# Requirement
Transcribe all records exactly.

# # # #

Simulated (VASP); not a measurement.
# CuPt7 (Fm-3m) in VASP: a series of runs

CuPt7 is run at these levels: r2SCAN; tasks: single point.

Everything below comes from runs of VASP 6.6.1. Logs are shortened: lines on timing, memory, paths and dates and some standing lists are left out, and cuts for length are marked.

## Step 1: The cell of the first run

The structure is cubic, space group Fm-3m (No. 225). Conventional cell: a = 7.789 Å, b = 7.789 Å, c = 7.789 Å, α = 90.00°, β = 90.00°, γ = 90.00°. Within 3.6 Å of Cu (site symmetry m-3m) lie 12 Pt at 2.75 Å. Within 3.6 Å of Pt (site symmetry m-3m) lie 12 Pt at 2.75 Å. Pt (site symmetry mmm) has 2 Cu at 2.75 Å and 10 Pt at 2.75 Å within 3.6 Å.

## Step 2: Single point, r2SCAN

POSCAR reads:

# # # #

# Response area
Simulated (VASP); not a measurement.
# CuPt7 (Fm-3m) in VASP: a series of runs

CuPt7 is run at these levels: r2SCAN; tasks: single point.

Everything below comes from runs of VASP 6.6.1. Logs are shortened: lines on timing, memory, paths and dates and some standing lists are left out, and cuts for length are marked.

## Step 1: The cell of the first run

The structure is cubic, space group Fm-3m (No. 225). Conventional cell: a = 7.789 Å, b = 7.789 Å, c = 7.789 Å, α = 90.00°, β = 90.00°, γ = 90.00°. Within 3.6 Å of Cu (site symmetry m-3m) lie 12 Pt at 2.75 Å. Within 3.6 Å of Pt (site symmetry m-3m) lie 12 Pt at 2.75 Å. Pt (site symmetry mmm) has 2 Cu at 2.75 Å and 10 Pt at 2.75 Å within 3.6 Å.

## Step 2: Single point, r2SCAN

POSCAR reads:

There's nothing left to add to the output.